▶ **SUPPLIED MATERIAL**
-- Opening Marker --
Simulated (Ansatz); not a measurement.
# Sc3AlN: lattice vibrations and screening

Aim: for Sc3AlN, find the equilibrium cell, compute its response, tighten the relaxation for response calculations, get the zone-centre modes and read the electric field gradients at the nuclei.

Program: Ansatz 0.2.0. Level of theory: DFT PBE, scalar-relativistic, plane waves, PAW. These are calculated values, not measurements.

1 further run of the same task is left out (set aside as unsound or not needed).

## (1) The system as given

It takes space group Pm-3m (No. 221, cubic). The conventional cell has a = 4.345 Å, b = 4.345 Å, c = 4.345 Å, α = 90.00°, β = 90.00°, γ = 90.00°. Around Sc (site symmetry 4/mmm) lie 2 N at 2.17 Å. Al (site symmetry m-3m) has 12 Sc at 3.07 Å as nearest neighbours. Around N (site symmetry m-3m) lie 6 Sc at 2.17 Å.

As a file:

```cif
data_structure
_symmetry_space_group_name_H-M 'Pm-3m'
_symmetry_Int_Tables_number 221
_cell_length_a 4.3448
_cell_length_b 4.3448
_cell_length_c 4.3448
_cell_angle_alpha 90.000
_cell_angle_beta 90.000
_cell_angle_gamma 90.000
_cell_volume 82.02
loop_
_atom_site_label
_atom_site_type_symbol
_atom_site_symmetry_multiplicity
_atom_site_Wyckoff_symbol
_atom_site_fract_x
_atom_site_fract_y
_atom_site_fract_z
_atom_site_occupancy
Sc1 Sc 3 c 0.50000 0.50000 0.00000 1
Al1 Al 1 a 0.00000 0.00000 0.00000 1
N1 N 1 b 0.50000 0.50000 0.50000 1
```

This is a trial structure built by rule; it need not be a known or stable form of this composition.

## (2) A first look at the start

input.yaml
-- Closing Marker --

▶ **WORK ITEM**
What you give back should be only the lines of the records above, starting at the line with "## (1) The system as given" and ending at the line with "## (2) A first look at the start", restated word for word.

▶ **RESPONSE**
## (1) The system as given

It takes space group Pm-3m (No. 221, cubic). The conventional cell has a = 4.345 Å, b = 4.345 Å, c = 4.345 Å, α = 90.00°, β = 90.00°, γ = 90.00°. Around Sc (site symmetry 4/mmm) lie 2 N at 2.17 Å. Al (site symmetry m-3m) has 12 Sc at 3.07 Å as nearest neighbours. Around N (site symmetry m-3m) lie 6 Sc at 2.17 Å.

As a file:

```cif
data_structure
_symmetry_space_group_name_H-M 'Pm-3m'
_symmetry_Int_Tables_number 221
_cell_length_a 4.3448
_cell_length_b 4.3448
_cell_length_c 4.3448
_cell_angle_alpha 90.000
_cell_angle_beta 90.000
_cell_angle_gamma 90.000
_cell_volume 82.02
loop_
_atom_site_label
_atom_site_type_symbol
_atom_site_symmetry_multiplicity
_atom_site_Wyckoff_symbol
_atom_site_fract_x
_atom_site_fract_y
_atom_site_fract_z
_atom_site_occupancy
Sc1 Sc 3 c 0.50000 0.50000 0.00000 1
Al1 Al 1 a 0.00000 0.00000 0.00000 1
N1 N 1 b 0.50000 0.50000 0.50000 1
```

This is a trial structure built by rule; it need not be a known or stable form of this composition.

## (2) A first look at the start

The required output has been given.